-- SUPPLIED MATERIAL follows --

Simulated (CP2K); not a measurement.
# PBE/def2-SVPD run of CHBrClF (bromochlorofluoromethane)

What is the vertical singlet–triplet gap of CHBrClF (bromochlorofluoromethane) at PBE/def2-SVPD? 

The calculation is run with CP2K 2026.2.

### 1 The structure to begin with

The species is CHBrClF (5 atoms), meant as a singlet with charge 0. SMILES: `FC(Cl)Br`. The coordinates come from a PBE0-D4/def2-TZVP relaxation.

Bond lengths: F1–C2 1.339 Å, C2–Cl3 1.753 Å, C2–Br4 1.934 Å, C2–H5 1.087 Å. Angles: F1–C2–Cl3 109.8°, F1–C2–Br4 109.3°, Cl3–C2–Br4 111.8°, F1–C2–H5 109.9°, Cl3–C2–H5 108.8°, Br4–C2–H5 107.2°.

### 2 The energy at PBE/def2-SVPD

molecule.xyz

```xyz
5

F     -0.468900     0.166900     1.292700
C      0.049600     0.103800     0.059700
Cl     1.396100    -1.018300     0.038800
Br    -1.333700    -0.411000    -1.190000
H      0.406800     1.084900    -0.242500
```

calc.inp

-- SUPPLIED MATERIAL concluded --

▸ **REQUIREMENT**
Copy out only the lines of the records above from the one with "### 1 The structure to begin with" through the one with "The species is", exactly as they stand, both included.

▸ **ANSWER SPACE**
### 1 The structure to begin with

The species is CHBrClF (5 atoms), meant as a singlet with charge 0. SMILES: `FC(Cl)Br`. The coordinates come from a PBE0-D4/def2-TZVP relaxation.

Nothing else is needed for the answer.